Assignment -> Reproduce only the lines of the material below that start at the line containing "No measured value is used here." and stop at the line containing "Result: LDA (17.35". Keep both end lines.

**** Supplied material ****
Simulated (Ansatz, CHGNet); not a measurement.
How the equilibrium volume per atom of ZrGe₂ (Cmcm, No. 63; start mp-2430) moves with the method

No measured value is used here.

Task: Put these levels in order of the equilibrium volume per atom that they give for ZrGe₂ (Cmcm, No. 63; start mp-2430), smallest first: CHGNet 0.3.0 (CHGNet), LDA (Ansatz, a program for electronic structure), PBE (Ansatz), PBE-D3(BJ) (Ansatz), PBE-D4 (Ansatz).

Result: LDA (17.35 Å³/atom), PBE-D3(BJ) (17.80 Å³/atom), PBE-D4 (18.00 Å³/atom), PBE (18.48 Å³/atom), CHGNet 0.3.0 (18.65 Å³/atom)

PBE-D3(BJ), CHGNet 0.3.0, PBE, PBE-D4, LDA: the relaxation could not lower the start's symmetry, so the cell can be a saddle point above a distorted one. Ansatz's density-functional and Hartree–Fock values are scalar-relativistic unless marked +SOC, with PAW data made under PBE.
****

Task response ->
No measured value is used here.

Task: Put these levels in order of the equilibrium volume per atom that they give for ZrGe₂ (Cmcm, No. 63; start mp-2430), smallest first: CHGNet 0.3.0 (CHGNet), LDA (Ansatz, a program for electronic structure), PBE (Ansatz), PBE-D3(BJ) (Ansatz), PBE-D4 (Ansatz).

Result: LDA (17.35 Å³/atom), PBE-D3(BJ) (17.80 Å³/atom), PBE-D4 (18.00 Å³/atom), PBE (18.48 Å³/atom), CHGNet 0.3.0 (18.65 Å³/atom)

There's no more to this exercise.